__Action item__. Reproduce the lines of the listing exactly, beginning at the top, until the line with "Numbers of over" has been reproduced too.

=-=-=

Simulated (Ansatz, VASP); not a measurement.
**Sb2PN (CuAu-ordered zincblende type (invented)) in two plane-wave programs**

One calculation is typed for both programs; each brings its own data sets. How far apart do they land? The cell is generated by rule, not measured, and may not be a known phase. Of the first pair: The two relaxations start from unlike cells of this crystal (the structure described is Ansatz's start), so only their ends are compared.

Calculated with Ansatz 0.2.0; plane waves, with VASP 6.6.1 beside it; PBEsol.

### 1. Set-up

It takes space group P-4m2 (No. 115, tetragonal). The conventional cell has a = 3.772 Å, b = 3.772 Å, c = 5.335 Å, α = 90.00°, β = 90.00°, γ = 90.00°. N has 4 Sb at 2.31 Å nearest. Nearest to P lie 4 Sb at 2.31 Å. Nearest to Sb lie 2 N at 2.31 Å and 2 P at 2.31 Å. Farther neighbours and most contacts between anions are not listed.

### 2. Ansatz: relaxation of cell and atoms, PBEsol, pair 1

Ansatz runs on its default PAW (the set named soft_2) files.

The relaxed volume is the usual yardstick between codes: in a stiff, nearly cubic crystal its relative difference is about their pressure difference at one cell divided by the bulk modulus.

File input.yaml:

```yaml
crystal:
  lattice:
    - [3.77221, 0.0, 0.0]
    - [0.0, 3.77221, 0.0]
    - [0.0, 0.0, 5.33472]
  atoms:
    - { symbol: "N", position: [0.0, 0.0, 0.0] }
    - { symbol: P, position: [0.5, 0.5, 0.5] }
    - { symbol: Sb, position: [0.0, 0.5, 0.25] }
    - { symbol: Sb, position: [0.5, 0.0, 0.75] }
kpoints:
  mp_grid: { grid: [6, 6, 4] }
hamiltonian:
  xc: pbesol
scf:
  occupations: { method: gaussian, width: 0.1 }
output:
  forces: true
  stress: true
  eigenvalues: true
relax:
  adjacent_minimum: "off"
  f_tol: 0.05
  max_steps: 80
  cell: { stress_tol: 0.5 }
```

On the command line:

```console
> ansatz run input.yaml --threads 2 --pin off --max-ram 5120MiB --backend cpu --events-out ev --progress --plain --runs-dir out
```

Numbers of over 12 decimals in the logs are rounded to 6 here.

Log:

=-=-=

__Answer space__.
Simulated (Ansatz, VASP); not a measurement.
**Sb2PN (CuAu-ordered zincblende type (invented)) in two plane-wave programs**

One calculation is typed for both programs; each brings its own data sets. How far apart do they land? The cell is generated by rule, not measured, and may not be a known phase. Of the first pair: The two relaxations start from unlike cells of this crystal (the structure described is Ansatz's start), so only their ends are compared.

Calculated with Ansatz 0.2.0; plane waves, with VASP 6.6.1 beside it; PBEsol.

### 1. Set-up

It takes space group P-4m2 (No. 115, tetragonal). The conventional cell has a = 3.772 Å, b = 3.772 Å, c = 5.335 Å, α = 90.00°, β = 90.00°, γ = 90.00°. N has 4 Sb at 2.31 Å nearest. Nearest to P lie 4 Sb at 2.31 Å. Nearest to Sb lie 2 N at 2.31 Å and 2 P at 2.31 Å. Farther neighbours and most contacts between anions are not listed.

### 2. Ansatz: relaxation of cell and atoms, PBEsol, pair 1

Ansatz runs on its default PAW (the set named soft_2) files.

The relaxed volume is the usual yardstick between codes: in a stiff, nearly cubic crystal its relative difference is about their pressure difference at one cell divided by the bulk modulus.

File input.yaml:

```yaml
crystal:
  lattice:
    - [3.77221, 0.0, 0.0]
    - [0.0, 3.77221, 0.0]
    - [0.0, 0.0, 5.33472]
  atoms:
    - { symbol: "N", position: [0.0, 0.0, 0.0] }
    - { symbol: P, position: [0.5, 0.5, 0.5] }
    - { symbol: Sb, position: [0.0, 0.5, 0.25] }
    - { symbol: Sb, position: [0.5, 0.0, 0.75] }
kpoints:
  mp_grid: { grid: [6, 6, 4] }
hamiltonian:
  xc: pbesol
scf:
  occupations: { method: gaussian, width: 0.1 }
output:
  forces: true
  stress: true
  eigenvalues: true
relax:
  adjacent_minimum: "off"
  f_tol: 0.05
  max_steps: 80
  cell: { stress_tol: 0.5 }
```

On the command line:

```console
> ansatz run input.yaml --threads 2 --pin off --max-ram 5120MiB --backend cpu --events-out ev --progress --plain --runs-dir out
```

Numbers of over 12 decimals in the logs are rounded to 6 here.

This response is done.